((

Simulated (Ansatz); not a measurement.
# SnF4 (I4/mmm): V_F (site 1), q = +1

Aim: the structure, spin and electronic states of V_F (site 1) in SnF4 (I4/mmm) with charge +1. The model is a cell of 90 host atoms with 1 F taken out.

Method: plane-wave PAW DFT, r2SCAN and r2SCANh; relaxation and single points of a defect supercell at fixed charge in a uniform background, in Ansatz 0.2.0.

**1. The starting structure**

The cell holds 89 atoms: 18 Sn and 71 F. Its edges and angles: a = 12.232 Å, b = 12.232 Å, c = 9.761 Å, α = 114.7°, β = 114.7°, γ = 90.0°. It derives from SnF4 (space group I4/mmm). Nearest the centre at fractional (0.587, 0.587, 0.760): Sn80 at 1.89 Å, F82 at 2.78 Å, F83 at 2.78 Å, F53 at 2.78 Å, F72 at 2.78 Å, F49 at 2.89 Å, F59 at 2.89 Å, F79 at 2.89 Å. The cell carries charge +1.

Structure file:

))

# [EXERCISE]
Returned text must match every record word for word.

# [TASK ANSWER]
Simulated (Ansatz); not a measurement.
# SnF4 (I4/mmm): V_F (site 1), q = +1

Aim: the structure, spin and electronic states of V_F (site 1) in SnF4 (I4/mmm) with charge +1. The model is a cell of 90 host atoms with 1 F taken out.

Method: plane-wave PAW DFT, r2SCAN and r2SCANh; relaxation and single points of a defect supercell at fixed charge in a uniform background, in Ansatz 0.2.0.

**1. The starting structure**

The cell holds 89 atoms: 18 Sn and 71 F. Its edges and angles: a = 12.232 Å, b = 12.232 Å, c = 9.761 Å, α = 114.7°, β = 114.7°, γ = 90.0°. It derives from SnF4 (space group I4/mmm). Nearest the centre at fractional (0.587, 0.587, 0.760): Sn80 at 1.89 Å, F82 at 2.78 Å, F83 at 2.78 Å, F53 at 2.78 Å, F72 at 2.78 Å, F49 at 2.89 Å, F59 at 2.89 Å, F79 at 2.89 Å. The cell carries charge +1.

Structure file:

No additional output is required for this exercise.